Please print the records below exactly as they are written.

━━━━━━━━━━━━━━━━

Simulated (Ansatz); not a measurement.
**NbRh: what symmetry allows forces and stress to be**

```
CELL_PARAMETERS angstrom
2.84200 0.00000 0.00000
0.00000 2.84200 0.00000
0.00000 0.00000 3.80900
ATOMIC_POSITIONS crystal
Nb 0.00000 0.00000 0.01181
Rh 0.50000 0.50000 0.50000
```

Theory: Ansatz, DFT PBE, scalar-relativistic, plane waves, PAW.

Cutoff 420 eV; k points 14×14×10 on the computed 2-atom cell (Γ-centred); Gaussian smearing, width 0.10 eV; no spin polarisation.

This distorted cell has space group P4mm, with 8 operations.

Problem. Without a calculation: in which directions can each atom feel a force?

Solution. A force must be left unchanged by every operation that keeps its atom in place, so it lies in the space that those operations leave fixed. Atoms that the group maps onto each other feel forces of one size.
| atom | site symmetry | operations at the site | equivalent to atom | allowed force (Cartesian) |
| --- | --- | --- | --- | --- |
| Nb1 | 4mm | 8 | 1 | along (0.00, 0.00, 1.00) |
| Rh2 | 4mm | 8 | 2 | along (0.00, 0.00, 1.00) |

━━━━━━━━━━━━━━━━

Exercise output ▸
Simulated (Ansatz); not a measurement.
**NbRh: what symmetry allows forces and stress to be**

```
CELL_PARAMETERS angstrom
2.84200 0.00000 0.00000
0.00000 2.84200 0.00000
0.00000 0.00000 3.80900
ATOMIC_POSITIONS crystal
Nb 0.00000 0.00000 0.01181
Rh 0.50000 0.50000 0.50000
```

Theory: Ansatz, DFT PBE, scalar-relativistic, plane waves, PAW.

Cutoff 420 eV; k points 14×14×10 on the computed 2-atom cell (Γ-centred); Gaussian smearing, width 0.10 eV; no spin polarisation.

This distorted cell has space group P4mm, with 8 operations.

Problem. Without a calculation: in which directions can each atom feel a force?

Solution. A force must be left unchanged by every operation that keeps its atom in place, so it lies in the space that those operations leave fixed. Atoms that the group maps onto each other feel forces of one size.
| atom | site symmetry | operations at the site | equivalent to atom | allowed force (Cartesian) |
| --- | --- | --- | --- | --- |
| Nb1 | 4mm | 8 | 1 | along (0.00, 0.00, 1.00) |
| Rh2 | 4mm | 8 | 2 | along (0.00, 0.00, 1.00) |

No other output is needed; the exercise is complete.